* _Action item_: From the top of the records below, return each line exactly, ending with the line that contains "Computed with Cantera".

* _Given data_:
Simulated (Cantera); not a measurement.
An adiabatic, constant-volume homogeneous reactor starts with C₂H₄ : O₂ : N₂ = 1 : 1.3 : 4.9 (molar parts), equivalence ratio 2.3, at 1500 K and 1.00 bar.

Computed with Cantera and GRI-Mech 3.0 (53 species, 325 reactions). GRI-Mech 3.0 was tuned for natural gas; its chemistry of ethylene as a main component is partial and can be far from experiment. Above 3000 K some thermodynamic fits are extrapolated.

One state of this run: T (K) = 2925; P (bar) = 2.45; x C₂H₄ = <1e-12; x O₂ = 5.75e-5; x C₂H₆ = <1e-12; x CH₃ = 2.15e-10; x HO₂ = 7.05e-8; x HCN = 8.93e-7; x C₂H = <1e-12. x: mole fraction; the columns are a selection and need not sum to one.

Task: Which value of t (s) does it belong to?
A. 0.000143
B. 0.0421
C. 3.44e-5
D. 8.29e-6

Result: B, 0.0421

* _Problem solution_:
Simulated (Cantera); not a measurement.
An adiabatic, constant-volume homogeneous reactor starts with C₂H₄ : O₂ : N₂ = 1 : 1.3 : 4.9 (molar parts), equivalence ratio 2.3, at 1500 K and 1.00 bar.

Computed with Cantera and GRI-Mech 3.0 (53 species, 325 reactions). GRI-Mech 3.0 was tuned for natural gas; its chemistry of ethylene as a main component is partial and can be far from experiment. Above 3000 K some thermodynamic fits are extrapolated.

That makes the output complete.